▸ **Exercise**: Look through the material below and copy exactly the lines from the line with "We consider L1₀" to the line with "Note: the bulk", those two lines included.

┌──

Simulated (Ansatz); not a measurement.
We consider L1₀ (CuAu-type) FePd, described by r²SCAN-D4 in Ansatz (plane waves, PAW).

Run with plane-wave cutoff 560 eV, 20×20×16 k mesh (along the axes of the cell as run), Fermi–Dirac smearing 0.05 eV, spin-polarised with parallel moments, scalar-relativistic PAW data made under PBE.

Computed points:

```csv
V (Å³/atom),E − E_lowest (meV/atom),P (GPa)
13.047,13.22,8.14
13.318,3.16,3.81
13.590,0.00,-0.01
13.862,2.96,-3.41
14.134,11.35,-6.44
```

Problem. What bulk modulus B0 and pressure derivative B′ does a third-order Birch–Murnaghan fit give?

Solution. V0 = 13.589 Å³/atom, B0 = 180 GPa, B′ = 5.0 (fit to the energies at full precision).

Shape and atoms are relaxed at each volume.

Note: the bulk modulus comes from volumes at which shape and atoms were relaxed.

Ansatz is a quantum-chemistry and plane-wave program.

└──

▸ **Exercise output**:
We consider L1₀ (CuAu-type) FePd, described by r²SCAN-D4 in Ansatz (plane waves, PAW).

Run with plane-wave cutoff 560 eV, 20×20×16 k mesh (along the axes of the cell as run), Fermi–Dirac smearing 0.05 eV, spin-polarised with parallel moments, scalar-relativistic PAW data made under PBE.

Computed points:

```csv
V (Å³/atom),E − E_lowest (meV/atom),P (GPa)
13.047,13.22,8.14
13.318,3.16,3.81
13.590,0.00,-0.01
13.862,2.96,-3.41
14.134,11.35,-6.44
```

Problem. What bulk modulus B0 and pressure derivative B′ does a third-order Birch–Murnaghan fit give?

Solution. V0 = 13.589 Å³/atom, B0 = 180 GPa, B′ = 5.0 (fit to the energies at full precision).

Shape and atoms are relaxed at each volume.

Note: the bulk modulus comes from volumes at which shape and atoms were relaxed.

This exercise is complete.